RECORDED DATA

- Opening Delimiter -

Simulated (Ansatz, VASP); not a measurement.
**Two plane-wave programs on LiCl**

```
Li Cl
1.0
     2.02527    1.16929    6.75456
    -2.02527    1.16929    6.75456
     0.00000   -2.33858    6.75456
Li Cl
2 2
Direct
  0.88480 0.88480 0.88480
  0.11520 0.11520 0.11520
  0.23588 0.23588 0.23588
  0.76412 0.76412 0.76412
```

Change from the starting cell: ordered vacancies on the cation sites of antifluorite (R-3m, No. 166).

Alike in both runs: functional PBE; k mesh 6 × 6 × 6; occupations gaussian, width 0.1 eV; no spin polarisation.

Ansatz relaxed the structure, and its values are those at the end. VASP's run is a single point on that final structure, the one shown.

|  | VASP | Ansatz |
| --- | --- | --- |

- Closing Delimiter -

ACTIVITY
Print out every record, character for character.

TASK ANSWER
Simulated (Ansatz, VASP); not a measurement.
**Two plane-wave programs on LiCl**

```
Li Cl
1.0
     2.02527    1.16929    6.75456
    -2.02527    1.16929    6.75456
     0.00000   -2.33858    6.75456
Li Cl
2 2
Direct
  0.88480 0.88480 0.88480
  0.11520 0.11520 0.11520
  0.23588 0.23588 0.23588
  0.76412 0.76412 0.76412
```

Change from the starting cell: ordered vacancies on the cation sites of antifluorite (R-3m, No. 166).

Alike in both runs: functional PBE; k mesh 6 × 6 × 6; occupations gaussian, width 0.1 eV; no spin polarisation.

Ansatz relaxed the structure, and its values are those at the end. VASP's run is a single point on that final structure, the one shown.

|  | VASP | Ansatz |
| --- | --- | --- |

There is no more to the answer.